### Work instruction
All of the records below need to be copied exactly.

### Dataset excerpts
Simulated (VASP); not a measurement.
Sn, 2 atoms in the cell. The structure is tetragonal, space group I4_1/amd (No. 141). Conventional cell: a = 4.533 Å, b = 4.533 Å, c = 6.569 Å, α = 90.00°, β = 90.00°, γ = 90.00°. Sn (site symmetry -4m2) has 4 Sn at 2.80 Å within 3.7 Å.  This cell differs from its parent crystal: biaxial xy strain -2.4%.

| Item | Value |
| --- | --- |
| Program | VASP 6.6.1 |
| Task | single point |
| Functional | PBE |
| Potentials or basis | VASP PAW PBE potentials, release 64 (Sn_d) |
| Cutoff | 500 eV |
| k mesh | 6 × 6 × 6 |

### Answer space
Simulated (VASP); not a measurement.
Sn, 2 atoms in the cell. The structure is tetragonal, space group I4_1/amd (No. 141). Conventional cell: a = 4.533 Å, b = 4.533 Å, c = 6.569 Å, α = 90.00°, β = 90.00°, γ = 90.00°. Sn (site symmetry -4m2) has 4 Sn at 2.80 Å within 3.7 Å.  This cell differs from its parent crystal: biaxial xy strain -2.4%.

| Item | Value |
| --- | --- |
| Program | VASP 6.6.1 |
| Task | single point |
| Functional | PBE |
| Potentials or basis | VASP PAW PBE potentials, release 64 (Sn_d) |
| Cutoff | 500 eV |
| k mesh | 6 × 6 × 6 |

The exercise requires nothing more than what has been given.